Required action: Reproduce exactly the lines from the top of the records below through the line holding "Functional | PBE |".

+++++

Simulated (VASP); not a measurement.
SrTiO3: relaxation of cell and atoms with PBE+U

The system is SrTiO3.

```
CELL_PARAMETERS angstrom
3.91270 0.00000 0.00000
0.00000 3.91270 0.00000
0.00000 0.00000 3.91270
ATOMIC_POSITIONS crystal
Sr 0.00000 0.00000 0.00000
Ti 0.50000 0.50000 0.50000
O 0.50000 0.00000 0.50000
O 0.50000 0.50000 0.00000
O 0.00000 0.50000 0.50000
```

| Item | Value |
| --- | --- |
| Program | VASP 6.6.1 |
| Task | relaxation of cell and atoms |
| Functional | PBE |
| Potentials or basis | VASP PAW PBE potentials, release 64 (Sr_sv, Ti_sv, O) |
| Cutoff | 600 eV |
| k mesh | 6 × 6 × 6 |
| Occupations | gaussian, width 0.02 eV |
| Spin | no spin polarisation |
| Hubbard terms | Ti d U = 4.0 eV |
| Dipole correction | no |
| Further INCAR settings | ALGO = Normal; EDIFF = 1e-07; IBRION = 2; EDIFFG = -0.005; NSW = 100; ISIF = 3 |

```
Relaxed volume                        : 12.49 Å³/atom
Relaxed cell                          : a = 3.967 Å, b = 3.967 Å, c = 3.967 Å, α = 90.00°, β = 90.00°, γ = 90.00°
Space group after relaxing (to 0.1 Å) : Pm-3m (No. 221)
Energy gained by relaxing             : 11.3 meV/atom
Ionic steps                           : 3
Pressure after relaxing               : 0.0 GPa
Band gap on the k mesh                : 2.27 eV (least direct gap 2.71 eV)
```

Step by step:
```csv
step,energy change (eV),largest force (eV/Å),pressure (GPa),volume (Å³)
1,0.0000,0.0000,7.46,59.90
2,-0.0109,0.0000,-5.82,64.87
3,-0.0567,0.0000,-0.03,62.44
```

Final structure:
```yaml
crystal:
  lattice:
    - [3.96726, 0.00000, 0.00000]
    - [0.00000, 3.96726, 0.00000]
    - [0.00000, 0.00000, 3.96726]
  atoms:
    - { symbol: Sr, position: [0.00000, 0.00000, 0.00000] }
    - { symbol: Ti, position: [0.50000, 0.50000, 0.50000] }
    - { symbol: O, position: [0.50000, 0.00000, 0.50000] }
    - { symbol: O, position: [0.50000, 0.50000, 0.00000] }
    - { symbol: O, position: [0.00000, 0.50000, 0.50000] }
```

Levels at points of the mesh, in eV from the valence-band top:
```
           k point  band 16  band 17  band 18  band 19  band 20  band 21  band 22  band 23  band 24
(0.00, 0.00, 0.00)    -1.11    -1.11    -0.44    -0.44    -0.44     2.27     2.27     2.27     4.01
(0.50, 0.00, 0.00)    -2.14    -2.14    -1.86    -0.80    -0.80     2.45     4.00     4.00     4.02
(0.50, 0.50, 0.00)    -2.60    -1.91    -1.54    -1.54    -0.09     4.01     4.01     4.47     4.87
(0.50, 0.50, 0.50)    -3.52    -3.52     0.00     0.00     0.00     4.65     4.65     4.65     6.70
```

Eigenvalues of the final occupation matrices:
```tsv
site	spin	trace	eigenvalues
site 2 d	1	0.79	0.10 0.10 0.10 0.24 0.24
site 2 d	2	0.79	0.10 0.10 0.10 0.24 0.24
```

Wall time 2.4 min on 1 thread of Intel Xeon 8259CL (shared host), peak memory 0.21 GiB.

+++++

Exercise result:
Simulated (VASP); not a measurement.
SrTiO3: relaxation of cell and atoms with PBE+U

The system is SrTiO3.

```
CELL_PARAMETERS angstrom
3.91270 0.00000 0.00000
0.00000 3.91270 0.00000
0.00000 0.00000 3.91270
ATOMIC_POSITIONS crystal
Sr 0.00000 0.00000 0.00000
Ti 0.50000 0.50000 0.50000
O 0.50000 0.00000 0.50000
O 0.50000 0.50000 0.00000
O 0.00000 0.50000 0.50000
```

| Item | Value |
| --- | --- |
| Program | VASP 6.6.1 |
| Task | relaxation of cell and atoms |
| Functional | PBE |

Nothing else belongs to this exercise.